» **TASK ITEM**
Copy exactly the lines of the material below, starting with the first and including the line that holds "### Step 1. The structure".

» **MATERIAL SHOWN**
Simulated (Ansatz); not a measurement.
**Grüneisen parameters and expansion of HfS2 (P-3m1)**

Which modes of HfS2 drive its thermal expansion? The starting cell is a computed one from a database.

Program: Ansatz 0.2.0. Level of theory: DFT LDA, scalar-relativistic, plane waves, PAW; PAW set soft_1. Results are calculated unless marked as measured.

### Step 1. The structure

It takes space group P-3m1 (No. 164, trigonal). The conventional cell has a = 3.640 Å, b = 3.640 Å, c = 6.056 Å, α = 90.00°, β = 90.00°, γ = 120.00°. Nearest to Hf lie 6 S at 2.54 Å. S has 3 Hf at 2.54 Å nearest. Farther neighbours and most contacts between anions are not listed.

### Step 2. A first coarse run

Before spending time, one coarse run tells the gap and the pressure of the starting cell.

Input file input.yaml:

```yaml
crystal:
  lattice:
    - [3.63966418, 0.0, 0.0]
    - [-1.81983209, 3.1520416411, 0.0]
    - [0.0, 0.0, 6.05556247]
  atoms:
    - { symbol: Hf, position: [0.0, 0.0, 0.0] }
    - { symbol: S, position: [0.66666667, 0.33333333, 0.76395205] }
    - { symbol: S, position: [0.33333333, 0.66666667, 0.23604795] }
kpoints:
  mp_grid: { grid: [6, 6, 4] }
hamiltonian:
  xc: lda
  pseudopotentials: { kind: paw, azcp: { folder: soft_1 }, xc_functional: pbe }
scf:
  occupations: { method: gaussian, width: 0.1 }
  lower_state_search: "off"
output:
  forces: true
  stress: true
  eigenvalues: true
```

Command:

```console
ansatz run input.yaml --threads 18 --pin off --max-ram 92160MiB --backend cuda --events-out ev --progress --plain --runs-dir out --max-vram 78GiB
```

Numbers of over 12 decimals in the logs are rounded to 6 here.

» **YOUR SOLUTION**
Simulated (Ansatz); not a measurement.
**Grüneisen parameters and expansion of HfS2 (P-3m1)**

Which modes of HfS2 drive its thermal expansion? The starting cell is a computed one from a database.

Program: Ansatz 0.2.0. Level of theory: DFT LDA, scalar-relativistic, plane waves, PAW; PAW set soft_1. Results are calculated unless marked as measured.

### Step 1. The structure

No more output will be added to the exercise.